- TASK ITEM -
Print out every record exactly as it appears.

:: INFORMATION SHOWN ::
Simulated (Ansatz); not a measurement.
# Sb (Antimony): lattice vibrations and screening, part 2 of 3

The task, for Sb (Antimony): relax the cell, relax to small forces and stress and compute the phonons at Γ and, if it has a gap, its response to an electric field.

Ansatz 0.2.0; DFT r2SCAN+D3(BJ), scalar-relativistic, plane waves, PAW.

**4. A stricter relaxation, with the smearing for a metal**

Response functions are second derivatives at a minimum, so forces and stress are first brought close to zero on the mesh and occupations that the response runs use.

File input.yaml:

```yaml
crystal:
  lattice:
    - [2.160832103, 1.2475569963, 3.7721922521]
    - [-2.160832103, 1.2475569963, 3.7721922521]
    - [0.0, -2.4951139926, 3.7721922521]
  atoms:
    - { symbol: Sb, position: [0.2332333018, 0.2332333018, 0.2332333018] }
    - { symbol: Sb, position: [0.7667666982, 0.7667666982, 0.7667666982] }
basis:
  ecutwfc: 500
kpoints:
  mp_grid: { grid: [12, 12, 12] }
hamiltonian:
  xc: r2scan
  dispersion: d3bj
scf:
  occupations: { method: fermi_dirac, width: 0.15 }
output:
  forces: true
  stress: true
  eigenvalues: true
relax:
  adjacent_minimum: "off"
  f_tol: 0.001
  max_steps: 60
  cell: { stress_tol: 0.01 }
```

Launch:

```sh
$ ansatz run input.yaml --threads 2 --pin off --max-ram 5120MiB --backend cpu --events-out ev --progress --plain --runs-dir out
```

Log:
:::

- TASK ANSWER -
Simulated (Ansatz); not a measurement.
# Sb (Antimony): lattice vibrations and screening, part 2 of 3

The task, for Sb (Antimony): relax the cell, relax to small forces and stress and compute the phonons at Γ and, if it has a gap, its response to an electric field.

Ansatz 0.2.0; DFT r2SCAN+D3(BJ), scalar-relativistic, plane waves, PAW.

**4. A stricter relaxation, with the smearing for a metal**

Response functions are second derivatives at a minimum, so forces and stress are first brought close to zero on the mesh and occupations that the response runs use.

File input.yaml:

```yaml
crystal:
  lattice:
    - [2.160832103, 1.2475569963, 3.7721922521]
    - [-2.160832103, 1.2475569963, 3.7721922521]
    - [0.0, -2.4951139926, 3.7721922521]
  atoms:
    - { symbol: Sb, position: [0.2332333018, 0.2332333018, 0.2332333018] }
    - { symbol: Sb, position: [0.7667666982, 0.7667666982, 0.7667666982] }
basis:
  ecutwfc: 500
kpoints:
  mp_grid: { grid: [12, 12, 12] }
hamiltonian:
  xc: r2scan
  dispersion: d3bj
scf:
  occupations: { method: fermi_dirac, width: 0.15 }
output:
  forces: true
  stress: true
  eigenvalues: true
relax:
  adjacent_minimum: "off"
  f_tol: 0.001
  max_steps: 60
  cell: { stress_tol: 0.01 }
```

Launch:

```sh
$ ansatz run input.yaml --threads 2 --pin off --max-ram 5120MiB --backend cpu --events-out ev --progress --plain --runs-dir out
```

Log:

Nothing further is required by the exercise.